■ **Data extracts**
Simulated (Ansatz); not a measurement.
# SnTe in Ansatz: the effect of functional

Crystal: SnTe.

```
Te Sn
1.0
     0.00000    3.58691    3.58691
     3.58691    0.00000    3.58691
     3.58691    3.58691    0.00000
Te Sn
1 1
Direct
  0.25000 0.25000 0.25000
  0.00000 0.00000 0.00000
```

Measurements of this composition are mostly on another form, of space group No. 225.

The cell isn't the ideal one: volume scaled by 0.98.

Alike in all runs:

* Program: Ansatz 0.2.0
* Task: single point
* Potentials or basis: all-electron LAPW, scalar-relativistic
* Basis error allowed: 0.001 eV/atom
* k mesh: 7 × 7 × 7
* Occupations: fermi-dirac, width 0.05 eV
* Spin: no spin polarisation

■ **Work task**
Reproduce each entry above without a single difference.

■ **Response box**
Simulated (Ansatz); not a measurement.
# SnTe in Ansatz: the effect of functional

Crystal: SnTe.

```
Te Sn
1.0
     0.00000    3.58691    3.58691
     3.58691    0.00000    3.58691
     3.58691    3.58691    0.00000
Te Sn
1 1
Direct
  0.25000 0.25000 0.25000
  0.00000 0.00000 0.00000
```

Measurements of this composition are mostly on another form, of space group No. 225.

The cell isn't the ideal one: volume scaled by 0.98.

Alike in all runs:

* Program: Ansatz 0.2.0
* Task: single point
* Potentials or basis: all-electron LAPW, scalar-relativistic
* Basis error allowed: 0.001 eV/atom
* k mesh: 7 × 7 × 7
* Occupations: fermi-dirac, width 0.05 eV
* Spin: no spin polarisation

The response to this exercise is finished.